======== DATASET EXTRACT

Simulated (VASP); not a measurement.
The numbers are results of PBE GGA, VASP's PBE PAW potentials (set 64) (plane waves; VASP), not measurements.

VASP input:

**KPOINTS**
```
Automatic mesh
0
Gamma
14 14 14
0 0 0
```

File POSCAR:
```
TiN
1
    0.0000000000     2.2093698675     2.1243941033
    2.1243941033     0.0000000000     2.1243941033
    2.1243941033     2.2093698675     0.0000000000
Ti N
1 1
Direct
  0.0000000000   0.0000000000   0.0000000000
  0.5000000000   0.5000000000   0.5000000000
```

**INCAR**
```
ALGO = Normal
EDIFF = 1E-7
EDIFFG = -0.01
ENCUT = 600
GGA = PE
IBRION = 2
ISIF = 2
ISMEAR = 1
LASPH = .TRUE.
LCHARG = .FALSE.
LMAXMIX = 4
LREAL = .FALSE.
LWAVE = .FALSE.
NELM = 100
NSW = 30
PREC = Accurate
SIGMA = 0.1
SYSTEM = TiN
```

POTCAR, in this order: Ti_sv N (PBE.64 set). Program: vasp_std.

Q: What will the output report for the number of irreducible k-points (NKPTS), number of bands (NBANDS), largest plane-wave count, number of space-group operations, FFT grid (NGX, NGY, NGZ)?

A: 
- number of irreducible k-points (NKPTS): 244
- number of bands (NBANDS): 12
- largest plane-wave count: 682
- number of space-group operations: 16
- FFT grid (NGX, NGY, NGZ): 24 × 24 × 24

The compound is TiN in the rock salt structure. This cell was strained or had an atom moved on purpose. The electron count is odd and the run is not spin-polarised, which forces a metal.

================

Give again, word for word, the records from their first line to the one with "- FFT grid (NGX, NGY, NGZ): 24 × 24 × 24", and leave out all else.

**TASK ANSWER**:
Simulated (VASP); not a measurement.
The numbers are results of PBE GGA, VASP's PBE PAW potentials (set 64) (plane waves; VASP), not measurements.

VASP input:

**KPOINTS**
```
Automatic mesh
0
Gamma
14 14 14
0 0 0
```

File POSCAR:
```
TiN
1
    0.0000000000     2.2093698675     2.1243941033
    2.1243941033     0.0000000000     2.1243941033
    2.1243941033     2.2093698675     0.0000000000
Ti N
1 1
Direct
  0.0000000000   0.0000000000   0.0000000000
  0.5000000000   0.5000000000   0.5000000000
```

**INCAR**
```
ALGO = Normal
EDIFF = 1E-7
EDIFFG = -0.01
ENCUT = 600
GGA = PE
IBRION = 2
ISIF = 2
ISMEAR = 1
LASPH = .TRUE.
LCHARG = .FALSE.
LMAXMIX = 4
LREAL = .FALSE.
LWAVE = .FALSE.
NELM = 100
NSW = 30
PREC = Accurate
SIGMA = 0.1
SYSTEM = TiN
```

POTCAR, in this order: Ti_sv N (PBE.64 set). Program: vasp_std.

Q: What will the output report for the number of irreducible k-points (NKPTS), number of bands (NBANDS), largest plane-wave count, number of space-group operations, FFT grid (NGX, NGY, NGZ)?

A: 
- number of irreducible k-points (NKPTS): 244
- number of bands (NBANDS): 12
- largest plane-wave count: 682
- number of space-group operations: 16
- FFT grid (NGX, NGY, NGZ): 24 × 24 × 24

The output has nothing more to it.